--- Work order ---
Within the records below is a range that opens at the line with "Method: DFT in" and closes at the line with "k mesh 6×6×3;". Return that range word for word, both ends included, and only that range.

--- Listed entries ---
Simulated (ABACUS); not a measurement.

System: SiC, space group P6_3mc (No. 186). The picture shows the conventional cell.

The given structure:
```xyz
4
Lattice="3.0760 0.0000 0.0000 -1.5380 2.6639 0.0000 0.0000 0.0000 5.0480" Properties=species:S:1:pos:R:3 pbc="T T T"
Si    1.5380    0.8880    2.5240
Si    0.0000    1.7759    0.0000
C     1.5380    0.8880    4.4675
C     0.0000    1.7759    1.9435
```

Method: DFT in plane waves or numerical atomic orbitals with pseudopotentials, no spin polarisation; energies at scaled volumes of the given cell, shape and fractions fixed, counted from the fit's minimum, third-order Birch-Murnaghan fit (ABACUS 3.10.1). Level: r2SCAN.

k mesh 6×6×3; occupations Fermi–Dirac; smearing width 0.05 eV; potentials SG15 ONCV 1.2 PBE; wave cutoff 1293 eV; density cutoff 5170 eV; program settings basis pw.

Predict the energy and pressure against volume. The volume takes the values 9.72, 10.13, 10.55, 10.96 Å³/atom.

--- Worked solution ---
Method: DFT in plane waves or numerical atomic orbitals with pseudopotentials, no spin polarisation; energies at scaled volumes of the given cell, shape and fractions fixed, counted from the fit's minimum, third-order Birch-Murnaghan fit (ABACUS 3.10.1). Level: r2SCAN.

k mesh 6×6×3; occupations Fermi–Dirac; smearing width 0.05 eV; potentials SG15 ONCV 1.2 PBE; wave cutoff 1293 eV; density cutoff 5170 eV; program settings basis pw.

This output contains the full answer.